— RECORDS SHOWN —
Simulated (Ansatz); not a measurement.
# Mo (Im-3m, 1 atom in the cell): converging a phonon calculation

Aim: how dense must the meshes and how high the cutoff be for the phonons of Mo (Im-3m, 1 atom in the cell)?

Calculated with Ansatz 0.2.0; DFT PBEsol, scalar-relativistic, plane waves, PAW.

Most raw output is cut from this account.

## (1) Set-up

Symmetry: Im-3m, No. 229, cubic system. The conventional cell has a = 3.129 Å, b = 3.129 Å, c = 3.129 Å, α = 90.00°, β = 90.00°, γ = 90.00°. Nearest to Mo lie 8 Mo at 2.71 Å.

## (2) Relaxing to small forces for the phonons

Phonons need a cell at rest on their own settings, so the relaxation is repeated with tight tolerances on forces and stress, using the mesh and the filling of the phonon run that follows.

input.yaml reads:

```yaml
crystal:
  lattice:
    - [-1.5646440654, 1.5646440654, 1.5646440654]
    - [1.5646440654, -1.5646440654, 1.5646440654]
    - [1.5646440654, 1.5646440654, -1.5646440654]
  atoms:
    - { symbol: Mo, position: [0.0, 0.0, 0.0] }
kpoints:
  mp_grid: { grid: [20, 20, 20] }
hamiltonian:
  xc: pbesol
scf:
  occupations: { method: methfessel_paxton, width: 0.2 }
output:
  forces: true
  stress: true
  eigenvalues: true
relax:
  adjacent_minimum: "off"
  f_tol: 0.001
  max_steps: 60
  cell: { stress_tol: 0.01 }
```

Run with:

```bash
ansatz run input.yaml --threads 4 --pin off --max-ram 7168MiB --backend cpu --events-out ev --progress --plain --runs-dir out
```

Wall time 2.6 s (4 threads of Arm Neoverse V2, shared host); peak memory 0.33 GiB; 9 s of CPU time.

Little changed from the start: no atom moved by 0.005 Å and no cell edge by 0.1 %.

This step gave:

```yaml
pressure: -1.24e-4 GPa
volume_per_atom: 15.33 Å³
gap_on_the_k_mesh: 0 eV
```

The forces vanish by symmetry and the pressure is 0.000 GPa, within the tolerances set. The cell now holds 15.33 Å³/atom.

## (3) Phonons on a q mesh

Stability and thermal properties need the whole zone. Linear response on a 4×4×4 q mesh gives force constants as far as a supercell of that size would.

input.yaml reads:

— REQUIREMENT —
Using the data above, transcribe the lines that run from the line with "## (2) Relaxing" to the line with "Stability and thermal", both ends kept, and output nothing else.

— ANSWER BOX —
## (2) Relaxing to small forces for the phonons

Phonons need a cell at rest on their own settings, so the relaxation is repeated with tight tolerances on forces and stress, using the mesh and the filling of the phonon run that follows.

input.yaml reads:

```yaml
crystal:
  lattice:
    - [-1.5646440654, 1.5646440654, 1.5646440654]
    - [1.5646440654, -1.5646440654, 1.5646440654]
    - [1.5646440654, 1.5646440654, -1.5646440654]
  atoms:
    - { symbol: Mo, position: [0.0, 0.0, 0.0] }
kpoints:
  mp_grid: { grid: [20, 20, 20] }
hamiltonian:
  xc: pbesol
scf:
  occupations: { method: methfessel_paxton, width: 0.2 }
output:
  forces: true
  stress: true
  eigenvalues: true
relax:
  adjacent_minimum: "off"
  f_tol: 0.001
  max_steps: 60
  cell: { stress_tol: 0.01 }
```

Run with:

```bash
ansatz run input.yaml --threads 4 --pin off --max-ram 7168MiB --backend cpu --events-out ev --progress --plain --runs-dir out
```

Wall time 2.6 s (4 threads of Arm Neoverse V2, shared host); peak memory 0.33 GiB; 9 s of CPU time.

Little changed from the start: no atom moved by 0.005 Å and no cell edge by 0.1 %.

This step gave:

```yaml
pressure: -1.24e-4 GPa
volume_per_atom: 15.33 Å³
gap_on_the_k_mesh: 0 eV
```

The forces vanish by symmetry and the pressure is 0.000 GPa, within the tolerances set. The cell now holds 15.33 Å³/atom.

## (3) Phonons on a q mesh

Stability and thermal properties need the whole zone. Linear response on a 4×4×4 q mesh gives force constants as far as a supercell of that size would.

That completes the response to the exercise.